#### [Required action]
Would you print the material exactly, starting at its first line and ending at the line holding "Hardware: 4 threads"?

#### [Extracted entries]
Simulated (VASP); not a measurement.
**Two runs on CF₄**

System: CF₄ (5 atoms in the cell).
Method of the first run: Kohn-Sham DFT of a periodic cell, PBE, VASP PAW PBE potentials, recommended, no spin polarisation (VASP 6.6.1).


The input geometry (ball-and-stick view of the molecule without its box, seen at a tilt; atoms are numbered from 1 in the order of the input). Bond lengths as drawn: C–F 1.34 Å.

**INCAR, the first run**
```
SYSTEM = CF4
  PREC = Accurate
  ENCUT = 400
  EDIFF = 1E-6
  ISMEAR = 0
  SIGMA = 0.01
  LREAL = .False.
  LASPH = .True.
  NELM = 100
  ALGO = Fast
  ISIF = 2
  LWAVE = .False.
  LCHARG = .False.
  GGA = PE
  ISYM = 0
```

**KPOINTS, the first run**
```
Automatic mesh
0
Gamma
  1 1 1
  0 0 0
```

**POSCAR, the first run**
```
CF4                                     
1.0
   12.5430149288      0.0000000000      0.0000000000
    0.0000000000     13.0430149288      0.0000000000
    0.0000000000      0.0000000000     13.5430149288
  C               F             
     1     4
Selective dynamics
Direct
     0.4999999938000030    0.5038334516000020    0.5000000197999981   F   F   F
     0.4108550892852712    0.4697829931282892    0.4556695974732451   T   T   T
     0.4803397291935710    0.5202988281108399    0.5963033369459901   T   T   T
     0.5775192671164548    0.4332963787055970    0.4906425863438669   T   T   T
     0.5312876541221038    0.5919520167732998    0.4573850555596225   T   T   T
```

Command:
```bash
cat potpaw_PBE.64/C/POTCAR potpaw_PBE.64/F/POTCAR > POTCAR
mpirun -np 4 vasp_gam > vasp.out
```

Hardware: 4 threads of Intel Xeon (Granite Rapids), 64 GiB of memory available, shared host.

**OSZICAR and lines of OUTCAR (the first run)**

#### [Written answer]
Simulated (VASP); not a measurement.
**Two runs on CF₄**

System: CF₄ (5 atoms in the cell).
Method of the first run: Kohn-Sham DFT of a periodic cell, PBE, VASP PAW PBE potentials, recommended, no spin polarisation (VASP 6.6.1).


The input geometry (ball-and-stick view of the molecule without its box, seen at a tilt; atoms are numbered from 1 in the order of the input). Bond lengths as drawn: C–F 1.34 Å.

**INCAR, the first run**
```
SYSTEM = CF4
  PREC = Accurate
  ENCUT = 400
  EDIFF = 1E-6
  ISMEAR = 0
  SIGMA = 0.01
  LREAL = .False.
  LASPH = .True.
  NELM = 100
  ALGO = Fast
  ISIF = 2
  LWAVE = .False.
  LCHARG = .False.
  GGA = PE
  ISYM = 0
```

**KPOINTS, the first run**
```
Automatic mesh
0
Gamma
  1 1 1
  0 0 0
```

**POSCAR, the first run**
```
CF4                                     
1.0
   12.5430149288      0.0000000000      0.0000000000
    0.0000000000     13.0430149288      0.0000000000
    0.0000000000      0.0000000000     13.5430149288
  C               F             
     1     4
Selective dynamics
Direct
     0.4999999938000030    0.5038334516000020    0.5000000197999981   F   F   F
     0.4108550892852712    0.4697829931282892    0.4556695974732451   T   T   T
     0.4803397291935710    0.5202988281108399    0.5963033369459901   T   T   T
     0.5775192671164548    0.4332963787055970    0.4906425863438669   T   T   T
     0.5312876541221038    0.5919520167732998    0.4573850555596225   T   T   T
```

Command:
```bash
cat potpaw_PBE.64/C/POTCAR potpaw_PBE.64/F/POTCAR > POTCAR
mpirun -np 4 vasp_gam > vasp.out
```

Hardware: 4 threads of Intel Xeon (Granite Rapids), 64 GiB of memory available, shared host.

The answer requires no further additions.